Assignment
Among the lines of data below, reproduce only those from the one with "the nearer row." through the one with "are not listed.", exactly as they stand, both ends included.

Data section
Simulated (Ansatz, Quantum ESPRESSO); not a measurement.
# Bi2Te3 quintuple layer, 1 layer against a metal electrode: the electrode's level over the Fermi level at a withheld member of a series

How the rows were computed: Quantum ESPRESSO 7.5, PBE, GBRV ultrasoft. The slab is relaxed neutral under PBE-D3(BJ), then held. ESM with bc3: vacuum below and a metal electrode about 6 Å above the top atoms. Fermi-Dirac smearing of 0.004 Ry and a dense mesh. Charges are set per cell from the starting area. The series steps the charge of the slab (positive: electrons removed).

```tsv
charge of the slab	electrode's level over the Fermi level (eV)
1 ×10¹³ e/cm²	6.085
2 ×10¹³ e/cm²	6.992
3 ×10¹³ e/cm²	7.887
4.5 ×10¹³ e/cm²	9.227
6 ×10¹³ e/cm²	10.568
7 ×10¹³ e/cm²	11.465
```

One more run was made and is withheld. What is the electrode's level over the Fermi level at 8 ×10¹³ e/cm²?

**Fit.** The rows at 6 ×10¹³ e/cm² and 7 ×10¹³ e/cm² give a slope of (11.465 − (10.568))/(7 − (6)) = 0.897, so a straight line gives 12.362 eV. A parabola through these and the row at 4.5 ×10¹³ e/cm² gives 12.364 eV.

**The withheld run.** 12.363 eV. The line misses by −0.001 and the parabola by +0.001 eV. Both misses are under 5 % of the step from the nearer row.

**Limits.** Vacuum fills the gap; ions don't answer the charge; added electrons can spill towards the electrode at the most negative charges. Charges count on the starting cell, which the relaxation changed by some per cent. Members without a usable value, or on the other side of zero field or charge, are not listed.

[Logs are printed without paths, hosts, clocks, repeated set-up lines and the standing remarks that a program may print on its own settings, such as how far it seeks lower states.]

Expected answer
**The withheld run.** 12.363 eV. The line misses by −0.001 and the parabola by +0.001 eV. Both misses are under 5 % of the step from the nearer row.

**Limits.** Vacuum fills the gap; ions don't answer the charge; added electrons can spill towards the electrode at the most negative charges. Charges count on the starting cell, which the relaxation changed by some per cent. Members without a usable value, or on the other side of zero field or charge, are not listed.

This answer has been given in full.